ENTRIES PROVIDED:
****************************************
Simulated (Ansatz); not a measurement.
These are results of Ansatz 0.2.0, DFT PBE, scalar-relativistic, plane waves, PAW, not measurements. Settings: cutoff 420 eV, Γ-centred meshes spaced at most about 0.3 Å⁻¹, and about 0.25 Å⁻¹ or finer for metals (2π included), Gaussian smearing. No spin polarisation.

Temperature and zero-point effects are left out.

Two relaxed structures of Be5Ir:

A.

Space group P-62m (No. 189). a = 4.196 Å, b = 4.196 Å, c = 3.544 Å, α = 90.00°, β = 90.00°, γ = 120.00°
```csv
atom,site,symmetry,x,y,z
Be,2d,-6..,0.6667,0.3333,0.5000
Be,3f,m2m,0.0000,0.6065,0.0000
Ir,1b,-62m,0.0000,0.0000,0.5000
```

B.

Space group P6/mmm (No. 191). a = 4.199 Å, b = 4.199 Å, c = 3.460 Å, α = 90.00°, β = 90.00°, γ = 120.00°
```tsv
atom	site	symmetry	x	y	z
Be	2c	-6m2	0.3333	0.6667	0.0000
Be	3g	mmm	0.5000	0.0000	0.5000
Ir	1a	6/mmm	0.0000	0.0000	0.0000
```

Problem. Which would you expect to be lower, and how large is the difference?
****************************************

BRIEF: Once you have read the records above, output each of them verbatim.

WRITTEN REPLY:
Simulated (Ansatz); not a measurement.
These are results of Ansatz 0.2.0, DFT PBE, scalar-relativistic, plane waves, PAW, not measurements. Settings: cutoff 420 eV, Γ-centred meshes spaced at most about 0.3 Å⁻¹, and about 0.25 Å⁻¹ or finer for metals (2π included), Gaussian smearing. No spin polarisation.

Temperature and zero-point effects are left out.

Two relaxed structures of Be5Ir:

A.

Space group P-62m (No. 189). a = 4.196 Å, b = 4.196 Å, c = 3.544 Å, α = 90.00°, β = 90.00°, γ = 120.00°
```csv
atom,site,symmetry,x,y,z
Be,2d,-6..,0.6667,0.3333,0.5000
Be,3f,m2m,0.0000,0.6065,0.0000
Ir,1b,-62m,0.0000,0.0000,0.5000
```

B.

Space group P6/mmm (No. 191). a = 4.199 Å, b = 4.199 Å, c = 3.460 Å, α = 90.00°, β = 90.00°, γ = 120.00°
```tsv
atom	site	symmetry	x	y	z
Be	2c	-6m2	0.3333	0.6667	0.0000
Be	3g	mmm	0.5000	0.0000	0.5000
Ir	1a	6/mmm	0.0000	0.0000	0.0000
```

Problem. Which would you expect to be lower, and how large is the difference?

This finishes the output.